▶

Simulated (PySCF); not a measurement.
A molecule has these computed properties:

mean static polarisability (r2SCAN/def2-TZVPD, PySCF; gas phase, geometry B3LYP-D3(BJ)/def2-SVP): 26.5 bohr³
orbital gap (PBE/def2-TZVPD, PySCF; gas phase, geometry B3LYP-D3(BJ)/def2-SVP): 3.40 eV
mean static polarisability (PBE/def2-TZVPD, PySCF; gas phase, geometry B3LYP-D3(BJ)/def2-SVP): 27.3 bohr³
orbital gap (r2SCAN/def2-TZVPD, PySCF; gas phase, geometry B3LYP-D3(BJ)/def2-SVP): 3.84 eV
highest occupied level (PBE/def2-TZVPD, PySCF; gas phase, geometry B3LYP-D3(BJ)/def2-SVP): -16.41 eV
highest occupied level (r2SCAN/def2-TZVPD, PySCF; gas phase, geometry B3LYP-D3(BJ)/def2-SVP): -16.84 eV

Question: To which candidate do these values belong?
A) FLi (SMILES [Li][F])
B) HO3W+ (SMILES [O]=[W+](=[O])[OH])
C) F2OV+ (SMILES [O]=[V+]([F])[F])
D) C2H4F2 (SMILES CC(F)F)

◀

#### Brief:
Which lines run from the one holding "orbital gap (PBE/def2-TZVPD, PySCF;" through the one holding "C) F2OV+ (SMILES [O]=[V+]([F])[F])" in the records above? Repeat them exactly, both included, and nothing more.

#### Expected answer:
orbital gap (PBE/def2-TZVPD, PySCF; gas phase, geometry B3LYP-D3(BJ)/def2-SVP): 3.40 eV
mean static polarisability (PBE/def2-TZVPD, PySCF; gas phase, geometry B3LYP-D3(BJ)/def2-SVP): 27.3 bohr³
orbital gap (r2SCAN/def2-TZVPD, PySCF; gas phase, geometry B3LYP-D3(BJ)/def2-SVP): 3.84 eV
highest occupied level (PBE/def2-TZVPD, PySCF; gas phase, geometry B3LYP-D3(BJ)/def2-SVP): -16.41 eV
highest occupied level (r2SCAN/def2-TZVPD, PySCF; gas phase, geometry B3LYP-D3(BJ)/def2-SVP): -16.84 eV

Question: To which candidate do these values belong?
A) FLi (SMILES [Li][F])
B) HO3W+ (SMILES [O]=[W+](=[O])[OH])
C) F2OV+ (SMILES [O]=[V+]([F])[F])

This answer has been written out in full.